======== Extracted information

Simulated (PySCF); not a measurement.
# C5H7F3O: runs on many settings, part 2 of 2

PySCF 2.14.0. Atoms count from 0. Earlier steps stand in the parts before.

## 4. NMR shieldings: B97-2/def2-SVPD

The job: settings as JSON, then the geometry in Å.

================

• _Task item_
Repeat the listing above line by line, exactly as written.

• _Task output_
Simulated (PySCF); not a measurement.
# C5H7F3O: runs on many settings, part 2 of 2

PySCF 2.14.0. Atoms count from 0. Earlier steps stand in the parts before.

## 4. NMR shieldings: B97-2/def2-SVPD

The job: settings as JSON, then the geometry in Å.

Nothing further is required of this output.